(EXERCISE) Go through the listing below and output exactly the line with "Alike in all", the line with "A k mesh can", and each line between; omit the rest.

[[ SOURCE DATA, beginning ]]
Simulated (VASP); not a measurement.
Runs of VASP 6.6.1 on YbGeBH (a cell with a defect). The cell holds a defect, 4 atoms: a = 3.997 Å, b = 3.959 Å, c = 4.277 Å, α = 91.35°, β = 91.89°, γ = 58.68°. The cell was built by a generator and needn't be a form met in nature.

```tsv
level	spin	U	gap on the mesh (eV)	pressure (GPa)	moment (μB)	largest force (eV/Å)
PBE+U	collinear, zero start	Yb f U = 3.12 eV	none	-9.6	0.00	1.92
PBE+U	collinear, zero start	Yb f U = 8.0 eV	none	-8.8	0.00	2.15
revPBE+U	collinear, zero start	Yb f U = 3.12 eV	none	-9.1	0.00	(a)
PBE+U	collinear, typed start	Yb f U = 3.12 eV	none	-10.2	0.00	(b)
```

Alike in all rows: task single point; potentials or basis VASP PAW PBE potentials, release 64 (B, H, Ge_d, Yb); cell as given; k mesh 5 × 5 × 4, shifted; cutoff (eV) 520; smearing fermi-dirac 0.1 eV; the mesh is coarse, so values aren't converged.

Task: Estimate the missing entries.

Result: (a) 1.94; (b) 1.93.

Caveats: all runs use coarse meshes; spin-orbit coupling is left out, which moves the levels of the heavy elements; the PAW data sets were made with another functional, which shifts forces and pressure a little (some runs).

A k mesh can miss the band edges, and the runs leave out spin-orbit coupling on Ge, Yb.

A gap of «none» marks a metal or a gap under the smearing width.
[[ SOURCE DATA, end ]]

(WRITTEN ANSWER)
Alike in all rows: task single point; potentials or basis VASP PAW PBE potentials, release 64 (B, H, Ge_d, Yb); cell as given; k mesh 5 × 5 × 4, shifted; cutoff (eV) 520; smearing fermi-dirac 0.1 eV; the mesh is coarse, so values aren't converged.

Task: Estimate the missing entries.

Result: (a) 1.94; (b) 1.93.

Caveats: all runs use coarse meshes; spin-orbit coupling is left out, which moves the levels of the heavy elements; the PAW data sets were made with another functional, which shifts forces and pressure a little (some runs).

A k mesh can miss the band edges, and the runs leave out spin-orbit coupling on Ge, Yb.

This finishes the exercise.